***** Information provided

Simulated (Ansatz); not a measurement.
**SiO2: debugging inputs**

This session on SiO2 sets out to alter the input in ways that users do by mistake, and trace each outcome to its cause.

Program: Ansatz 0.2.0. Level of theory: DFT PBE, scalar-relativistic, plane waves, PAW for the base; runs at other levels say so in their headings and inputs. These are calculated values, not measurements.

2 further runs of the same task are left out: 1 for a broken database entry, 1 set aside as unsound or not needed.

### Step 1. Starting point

**********

▶ **Work request**
What you return must match the records exactly, line for line.

▶ **Answer box**
Simulated (Ansatz); not a measurement.
**SiO2: debugging inputs**

This session on SiO2 sets out to alter the input in ways that users do by mistake, and trace each outcome to its cause.

Program: Ansatz 0.2.0. Level of theory: DFT PBE, scalar-relativistic, plane waves, PAW for the base; runs at other levels say so in their headings and inputs. These are calculated values, not measurements.

2 further runs of the same task are left out: 1 for a broken database entry, 1 set aside as unsound or not needed.

### Step 1. Starting point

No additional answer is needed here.